Work request: Repeat verbatim only the lines from the opening of the material below through the one that contains "### Step 12.".

START Data for analysis
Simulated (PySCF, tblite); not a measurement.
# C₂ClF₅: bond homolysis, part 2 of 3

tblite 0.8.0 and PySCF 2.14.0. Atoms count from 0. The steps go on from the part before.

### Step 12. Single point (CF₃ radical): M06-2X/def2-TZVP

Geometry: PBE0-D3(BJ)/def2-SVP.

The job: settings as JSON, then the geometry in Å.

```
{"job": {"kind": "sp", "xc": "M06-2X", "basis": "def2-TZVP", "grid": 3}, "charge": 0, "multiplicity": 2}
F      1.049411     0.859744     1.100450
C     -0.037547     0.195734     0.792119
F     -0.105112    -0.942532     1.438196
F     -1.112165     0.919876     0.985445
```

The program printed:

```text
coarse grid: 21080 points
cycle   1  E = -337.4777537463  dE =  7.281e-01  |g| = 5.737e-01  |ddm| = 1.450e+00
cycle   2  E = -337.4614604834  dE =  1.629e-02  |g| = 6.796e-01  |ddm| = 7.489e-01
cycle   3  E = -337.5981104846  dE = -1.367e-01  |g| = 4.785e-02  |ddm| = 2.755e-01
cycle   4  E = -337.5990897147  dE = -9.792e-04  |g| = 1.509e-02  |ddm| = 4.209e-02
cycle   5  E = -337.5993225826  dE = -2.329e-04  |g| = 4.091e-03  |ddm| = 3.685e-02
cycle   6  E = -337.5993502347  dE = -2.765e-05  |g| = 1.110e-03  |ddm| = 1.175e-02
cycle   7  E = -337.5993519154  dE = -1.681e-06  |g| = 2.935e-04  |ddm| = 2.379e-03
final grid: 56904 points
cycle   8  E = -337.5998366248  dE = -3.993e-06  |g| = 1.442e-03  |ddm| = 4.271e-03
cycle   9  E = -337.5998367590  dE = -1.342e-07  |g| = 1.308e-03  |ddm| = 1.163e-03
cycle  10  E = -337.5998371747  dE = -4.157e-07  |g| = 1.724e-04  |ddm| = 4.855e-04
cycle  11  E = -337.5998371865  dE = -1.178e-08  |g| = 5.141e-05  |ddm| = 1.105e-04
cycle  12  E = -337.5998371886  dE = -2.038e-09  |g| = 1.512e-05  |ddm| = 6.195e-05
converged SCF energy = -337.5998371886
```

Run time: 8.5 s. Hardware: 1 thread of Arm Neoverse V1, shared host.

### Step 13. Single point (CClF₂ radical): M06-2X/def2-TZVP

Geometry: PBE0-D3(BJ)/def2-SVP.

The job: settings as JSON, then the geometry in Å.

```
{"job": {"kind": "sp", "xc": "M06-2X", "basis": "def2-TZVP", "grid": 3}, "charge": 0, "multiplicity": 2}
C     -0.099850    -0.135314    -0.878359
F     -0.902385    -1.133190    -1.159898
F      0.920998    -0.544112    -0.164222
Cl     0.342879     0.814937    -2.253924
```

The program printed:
END Data for analysis

Your response:
Simulated (PySCF, tblite); not a measurement.
# C₂ClF₅: bond homolysis, part 2 of 3

tblite 0.8.0 and PySCF 2.14.0. Atoms count from 0. The steps go on from the part before.

### Step 12. Single point (CF₃ radical): M06-2X/def2-TZVP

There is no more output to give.